DATA UNDER STUDY START
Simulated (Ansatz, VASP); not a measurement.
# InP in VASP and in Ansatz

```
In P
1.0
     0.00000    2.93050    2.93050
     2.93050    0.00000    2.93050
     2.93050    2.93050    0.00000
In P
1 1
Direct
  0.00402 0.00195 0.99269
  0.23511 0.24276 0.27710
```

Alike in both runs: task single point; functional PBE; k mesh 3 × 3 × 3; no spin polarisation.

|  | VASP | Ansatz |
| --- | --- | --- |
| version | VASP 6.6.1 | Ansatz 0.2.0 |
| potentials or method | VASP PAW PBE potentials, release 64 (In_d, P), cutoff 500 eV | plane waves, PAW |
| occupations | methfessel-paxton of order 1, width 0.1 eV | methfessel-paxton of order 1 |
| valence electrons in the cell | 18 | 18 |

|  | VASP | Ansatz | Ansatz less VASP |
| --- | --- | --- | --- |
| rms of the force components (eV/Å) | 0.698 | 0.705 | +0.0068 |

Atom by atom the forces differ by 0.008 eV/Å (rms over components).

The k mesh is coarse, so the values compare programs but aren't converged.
DATA UNDER STUDY END

• ACTIVITY
Please write out the whole listing once more, exactly.

• EXERCISE RESULT
Simulated (Ansatz, VASP); not a measurement.
# InP in VASP and in Ansatz

```
In P
1.0
     0.00000    2.93050    2.93050
     2.93050    0.00000    2.93050
     2.93050    2.93050    0.00000
In P
1 1
Direct
  0.00402 0.00195 0.99269
  0.23511 0.24276 0.27710
```

Alike in both runs: task single point; functional PBE; k mesh 3 × 3 × 3; no spin polarisation.

|  | VASP | Ansatz |
| --- | --- | --- |
| version | VASP 6.6.1 | Ansatz 0.2.0 |
| potentials or method | VASP PAW PBE potentials, release 64 (In_d, P), cutoff 500 eV | plane waves, PAW |
| occupations | methfessel-paxton of order 1, width 0.1 eV | methfessel-paxton of order 1 |
| valence electrons in the cell | 18 | 18 |

|  | VASP | Ansatz | Ansatz less VASP |
| --- | --- | --- | --- |
| rms of the force components (eV/Å) | 0.698 | 0.705 | +0.0068 |

Atom by atom the forces differ by 0.008 eV/Å (rms over components).

The k mesh is coarse, so the values compare programs but aren't converged.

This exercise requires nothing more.